▸ **Provided records**
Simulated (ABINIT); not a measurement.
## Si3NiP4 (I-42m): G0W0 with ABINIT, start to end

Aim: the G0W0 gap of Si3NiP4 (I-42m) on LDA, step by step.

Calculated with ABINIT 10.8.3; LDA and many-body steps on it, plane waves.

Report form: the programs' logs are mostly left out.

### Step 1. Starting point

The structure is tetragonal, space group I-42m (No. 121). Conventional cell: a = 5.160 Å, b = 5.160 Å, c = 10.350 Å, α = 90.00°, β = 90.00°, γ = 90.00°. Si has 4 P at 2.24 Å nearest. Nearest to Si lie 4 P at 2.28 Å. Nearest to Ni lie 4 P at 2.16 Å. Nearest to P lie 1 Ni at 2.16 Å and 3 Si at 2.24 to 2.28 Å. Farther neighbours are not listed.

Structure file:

▸ **Work item**
Would you please copy, word for word, everything above from the line containing "### Step 1. Starting point" down to the line containing "The structure is", those two lines included?

▸ **Exercise output**
### Step 1. Starting point

The structure is tetragonal, space group I-42m (No. 121). Conventional cell: a = 5.160 Å, b = 5.160 Å, c = 10.350 Å, α = 90.00°, β = 90.00°, γ = 90.00°. Si has 4 P at 2.24 Å nearest. Nearest to Si lie 4 P at 2.28 Å. Nearest to Ni lie 4 P at 2.16 Å. Nearest to P lie 1 Ni at 2.16 Å and 3 Si at 2.24 to 2.28 Å. Farther neighbours are not listed.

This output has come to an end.